Given information:
════════

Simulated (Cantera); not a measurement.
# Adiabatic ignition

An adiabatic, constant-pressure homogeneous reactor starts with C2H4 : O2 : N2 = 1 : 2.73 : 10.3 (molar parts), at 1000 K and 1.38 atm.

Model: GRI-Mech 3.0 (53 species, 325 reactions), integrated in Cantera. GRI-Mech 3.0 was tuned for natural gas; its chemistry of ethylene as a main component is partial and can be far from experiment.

════════

Set down exactly the lines from the start of the records to the line with "An adiabatic, constant-pressure". Include that line, and add nothing more.

Simulated (Cantera); not a measurement.
# Adiabatic ignition

An adiabatic, constant-pressure homogeneous reactor starts with C2H4 : O2 : N2 = 1 : 2.73 : 10.3 (molar parts), at 1000 K and 1.38 atm.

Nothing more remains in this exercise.